> [DATASET CONTENT]:
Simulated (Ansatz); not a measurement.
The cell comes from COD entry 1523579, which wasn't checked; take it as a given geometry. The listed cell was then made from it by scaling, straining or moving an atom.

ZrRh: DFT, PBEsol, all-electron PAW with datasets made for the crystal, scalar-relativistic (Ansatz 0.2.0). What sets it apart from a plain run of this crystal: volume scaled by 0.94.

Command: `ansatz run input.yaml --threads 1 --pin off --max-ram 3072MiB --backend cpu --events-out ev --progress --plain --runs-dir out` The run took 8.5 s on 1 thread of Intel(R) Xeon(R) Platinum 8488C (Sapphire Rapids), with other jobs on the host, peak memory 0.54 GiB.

> [WORK TASK]: Without any alteration, repeat the entire listing.

> [EXERCISE SOLUTION]:
Simulated (Ansatz); not a measurement.
The cell comes from COD entry 1523579, which wasn't checked; take it as a given geometry. The listed cell was then made from it by scaling, straining or moving an atom.

ZrRh: DFT, PBEsol, all-electron PAW with datasets made for the crystal, scalar-relativistic (Ansatz 0.2.0). What sets it apart from a plain run of this crystal: volume scaled by 0.94.

Command: `ansatz run input.yaml --threads 1 --pin off --max-ram 3072MiB --backend cpu --events-out ev --progress --plain --runs-dir out` The run took 8.5 s on 1 thread of Intel(R) Xeon(R) Platinum 8488C (Sapphire Rapids), with other jobs on the host, peak memory 0.54 GiB.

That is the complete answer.